┄┄┄┄┄┄┄┄┄┄┄┄┄┄┄┄┄┄┄┄
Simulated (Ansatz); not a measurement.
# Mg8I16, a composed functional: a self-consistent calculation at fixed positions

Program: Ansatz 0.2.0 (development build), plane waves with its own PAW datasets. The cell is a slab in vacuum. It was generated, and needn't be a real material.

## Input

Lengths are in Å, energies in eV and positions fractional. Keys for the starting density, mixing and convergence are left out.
┄┄┄┄┄┄┄┄┄┄┄┄┄┄┄┄┄┄┄┄

◆ **TASK ITEM**
Write the entries out again verbatim, every one of them.

◆ **TASK OUTPUT**
Simulated (Ansatz); not a measurement.
# Mg8I16, a composed functional: a self-consistent calculation at fixed positions

Program: Ansatz 0.2.0 (development build), plane waves with its own PAW datasets. The cell is a slab in vacuum. It was generated, and needn't be a real material.

## Input

Lengths are in Å, energies in eV and positions fractional. Keys for the starting density, mixing and convergence are left out.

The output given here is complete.